[Start of Attachment]

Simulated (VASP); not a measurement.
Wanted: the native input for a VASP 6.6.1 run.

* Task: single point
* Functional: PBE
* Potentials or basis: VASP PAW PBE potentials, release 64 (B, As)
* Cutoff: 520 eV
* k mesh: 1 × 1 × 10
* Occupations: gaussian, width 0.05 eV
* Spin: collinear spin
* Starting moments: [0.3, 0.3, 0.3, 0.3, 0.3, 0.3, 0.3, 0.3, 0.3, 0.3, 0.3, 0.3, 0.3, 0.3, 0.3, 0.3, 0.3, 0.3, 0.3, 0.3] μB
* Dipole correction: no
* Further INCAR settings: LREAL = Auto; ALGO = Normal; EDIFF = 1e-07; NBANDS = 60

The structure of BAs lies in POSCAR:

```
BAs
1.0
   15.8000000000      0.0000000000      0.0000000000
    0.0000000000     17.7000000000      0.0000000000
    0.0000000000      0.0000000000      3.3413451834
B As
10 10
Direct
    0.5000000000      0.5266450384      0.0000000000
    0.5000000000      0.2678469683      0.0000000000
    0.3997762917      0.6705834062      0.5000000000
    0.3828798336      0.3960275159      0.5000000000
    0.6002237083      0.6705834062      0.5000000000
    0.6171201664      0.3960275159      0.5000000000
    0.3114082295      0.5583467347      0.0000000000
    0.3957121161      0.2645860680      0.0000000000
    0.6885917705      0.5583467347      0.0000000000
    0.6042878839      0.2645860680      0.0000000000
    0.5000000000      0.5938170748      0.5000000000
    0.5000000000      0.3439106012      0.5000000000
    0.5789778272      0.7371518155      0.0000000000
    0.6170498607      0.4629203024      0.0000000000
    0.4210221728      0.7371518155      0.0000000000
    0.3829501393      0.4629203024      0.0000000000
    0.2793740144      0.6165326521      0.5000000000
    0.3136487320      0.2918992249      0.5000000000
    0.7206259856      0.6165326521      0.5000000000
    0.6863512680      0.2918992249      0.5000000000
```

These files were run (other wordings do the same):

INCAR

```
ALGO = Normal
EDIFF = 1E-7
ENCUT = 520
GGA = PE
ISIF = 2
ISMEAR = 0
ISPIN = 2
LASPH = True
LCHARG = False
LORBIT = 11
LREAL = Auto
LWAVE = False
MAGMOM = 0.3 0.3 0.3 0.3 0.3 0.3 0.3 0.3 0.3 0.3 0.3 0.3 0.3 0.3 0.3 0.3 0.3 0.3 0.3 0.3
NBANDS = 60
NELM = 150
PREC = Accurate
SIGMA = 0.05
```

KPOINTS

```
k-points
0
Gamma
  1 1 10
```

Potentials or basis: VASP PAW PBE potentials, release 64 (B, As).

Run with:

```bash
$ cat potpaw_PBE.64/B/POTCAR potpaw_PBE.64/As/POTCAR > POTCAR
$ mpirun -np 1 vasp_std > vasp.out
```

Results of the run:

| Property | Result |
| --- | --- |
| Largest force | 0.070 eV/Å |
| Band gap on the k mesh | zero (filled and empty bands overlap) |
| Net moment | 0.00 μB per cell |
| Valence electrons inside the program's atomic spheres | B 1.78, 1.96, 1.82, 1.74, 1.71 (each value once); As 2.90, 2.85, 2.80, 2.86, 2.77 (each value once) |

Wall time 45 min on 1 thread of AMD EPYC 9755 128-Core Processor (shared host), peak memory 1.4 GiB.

[End of Attachment]

> Exercise:
Look at the material above and copy, word for word, its lines from the first through the one containing "Spin: collinear spin".

> Task solution:
Simulated (VASP); not a measurement.
Wanted: the native input for a VASP 6.6.1 run.

* Task: single point
* Functional: PBE
* Potentials or basis: VASP PAW PBE potentials, release 64 (B, As)
* Cutoff: 520 eV
* k mesh: 1 × 1 × 10
* Occupations: gaussian, width 0.05 eV
* Spin: collinear spin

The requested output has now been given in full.